▶ **Provided information**:
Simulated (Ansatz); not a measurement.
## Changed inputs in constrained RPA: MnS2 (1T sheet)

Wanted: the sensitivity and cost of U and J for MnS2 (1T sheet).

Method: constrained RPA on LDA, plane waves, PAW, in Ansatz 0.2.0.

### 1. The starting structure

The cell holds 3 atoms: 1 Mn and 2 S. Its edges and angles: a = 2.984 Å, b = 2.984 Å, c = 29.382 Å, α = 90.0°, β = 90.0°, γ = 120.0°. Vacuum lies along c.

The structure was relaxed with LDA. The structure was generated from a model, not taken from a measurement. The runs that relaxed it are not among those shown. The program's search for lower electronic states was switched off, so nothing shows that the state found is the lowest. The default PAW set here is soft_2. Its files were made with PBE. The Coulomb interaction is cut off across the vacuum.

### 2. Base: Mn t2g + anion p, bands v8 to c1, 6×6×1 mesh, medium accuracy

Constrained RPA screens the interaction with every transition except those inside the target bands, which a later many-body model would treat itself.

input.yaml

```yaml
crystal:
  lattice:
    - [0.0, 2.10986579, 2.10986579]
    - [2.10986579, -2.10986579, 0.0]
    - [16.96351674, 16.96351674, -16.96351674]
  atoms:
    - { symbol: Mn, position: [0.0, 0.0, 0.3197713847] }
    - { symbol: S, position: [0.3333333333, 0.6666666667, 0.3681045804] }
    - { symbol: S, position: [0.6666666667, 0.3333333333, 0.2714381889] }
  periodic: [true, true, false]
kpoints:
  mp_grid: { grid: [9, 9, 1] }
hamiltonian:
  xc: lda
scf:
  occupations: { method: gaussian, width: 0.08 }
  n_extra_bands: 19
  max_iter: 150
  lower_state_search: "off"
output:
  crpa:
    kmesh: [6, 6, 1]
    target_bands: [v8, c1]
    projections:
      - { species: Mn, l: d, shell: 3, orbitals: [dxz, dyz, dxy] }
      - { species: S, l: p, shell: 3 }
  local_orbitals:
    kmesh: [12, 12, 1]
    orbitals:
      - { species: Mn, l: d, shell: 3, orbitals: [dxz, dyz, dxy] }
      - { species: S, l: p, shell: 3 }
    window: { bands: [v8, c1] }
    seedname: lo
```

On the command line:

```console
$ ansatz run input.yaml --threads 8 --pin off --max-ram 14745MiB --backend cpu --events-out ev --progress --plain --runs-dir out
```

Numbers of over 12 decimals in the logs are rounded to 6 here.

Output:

▶ **Assigned task**: Reproduce the listing word for word from its first line up to and including the line with "### 1. The starting structure". Give no other lines.

▶ **Written answer**:
Simulated (Ansatz); not a measurement.
## Changed inputs in constrained RPA: MnS2 (1T sheet)

Wanted: the sensitivity and cost of U and J for MnS2 (1T sheet).

Method: constrained RPA on LDA, plane waves, PAW, in Ansatz 0.2.0.

### 1. The starting structure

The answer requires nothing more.